■ Information provided:
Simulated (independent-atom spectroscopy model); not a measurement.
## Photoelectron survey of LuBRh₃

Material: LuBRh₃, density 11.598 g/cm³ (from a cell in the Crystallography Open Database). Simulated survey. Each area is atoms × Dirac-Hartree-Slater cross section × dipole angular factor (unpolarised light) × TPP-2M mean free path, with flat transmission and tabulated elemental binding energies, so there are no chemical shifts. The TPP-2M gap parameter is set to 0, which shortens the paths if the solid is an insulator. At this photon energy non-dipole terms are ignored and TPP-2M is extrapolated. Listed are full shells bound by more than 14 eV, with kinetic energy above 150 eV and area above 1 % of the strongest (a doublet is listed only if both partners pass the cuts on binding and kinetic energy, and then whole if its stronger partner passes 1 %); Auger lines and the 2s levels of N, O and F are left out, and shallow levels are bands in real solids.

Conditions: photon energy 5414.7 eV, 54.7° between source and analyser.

■ Assigned task:
Restate word for word only the lines above from the line containing "## Photoelectron survey of LuBRh₃" to the line containing "Material: LuBRh₃, density", both of them included.

■ Task response:
## Photoelectron survey of LuBRh₃

Material: LuBRh₃, density 11.598 g/cm³ (from a cell in the Crystallography Open Database). Simulated survey. Each area is atoms × Dirac-Hartree-Slater cross section × dipole angular factor (unpolarised light) × TPP-2M mean free path, with flat transmission and tabulated elemental binding energies, so there are no chemical shifts. The TPP-2M gap parameter is set to 0, which shortens the paths if the solid is an insulator. At this photon energy non-dipole terms are ignored and TPP-2M is extrapolated. Listed are full shells bound by more than 14 eV, with kinetic energy above 150 eV and area above 1 % of the strongest (a doublet is listed only if both partners pass the cuts on binding and kinetic energy, and then whole if its stronger partner passes 1 %); Auger lines and the 2s levels of N, O and F are left out, and shallow levels are bands in real solids.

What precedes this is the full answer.